Work instruction>
Nothing should be left out. Give all the data again exactly as written.

[Recorded data — start]

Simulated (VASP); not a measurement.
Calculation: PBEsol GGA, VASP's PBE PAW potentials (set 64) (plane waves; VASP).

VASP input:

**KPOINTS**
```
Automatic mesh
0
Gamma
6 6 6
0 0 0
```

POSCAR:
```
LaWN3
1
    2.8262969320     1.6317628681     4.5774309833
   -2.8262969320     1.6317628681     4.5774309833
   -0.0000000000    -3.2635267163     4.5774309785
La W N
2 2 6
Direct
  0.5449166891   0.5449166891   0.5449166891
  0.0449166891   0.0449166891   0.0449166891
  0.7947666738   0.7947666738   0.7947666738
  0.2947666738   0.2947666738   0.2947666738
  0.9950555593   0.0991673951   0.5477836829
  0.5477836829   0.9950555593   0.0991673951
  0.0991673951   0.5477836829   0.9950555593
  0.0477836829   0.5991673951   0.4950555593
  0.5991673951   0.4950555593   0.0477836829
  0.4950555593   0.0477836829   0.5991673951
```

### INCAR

[Recorded data — finish]

Answer area>
Simulated (VASP); not a measurement.
Calculation: PBEsol GGA, VASP's PBE PAW potentials (set 64) (plane waves; VASP).

VASP input:

**KPOINTS**
```
Automatic mesh
0
Gamma
6 6 6
0 0 0
```

POSCAR:
```
LaWN3
1
    2.8262969320     1.6317628681     4.5774309833
   -2.8262969320     1.6317628681     4.5774309833
   -0.0000000000    -3.2635267163     4.5774309785
La W N
2 2 6
Direct
  0.5449166891   0.5449166891   0.5449166891
  0.0449166891   0.0449166891   0.0449166891
  0.7947666738   0.7947666738   0.7947666738
  0.2947666738   0.2947666738   0.2947666738
  0.9950555593   0.0991673951   0.5477836829
  0.5477836829   0.9950555593   0.0991673951
  0.0991673951   0.5477836829   0.9950555593
  0.0477836829   0.5991673951   0.4950555593
  0.5991673951   0.4950555593   0.0477836829
  0.4950555593   0.0477836829   0.5991673951
```

### INCAR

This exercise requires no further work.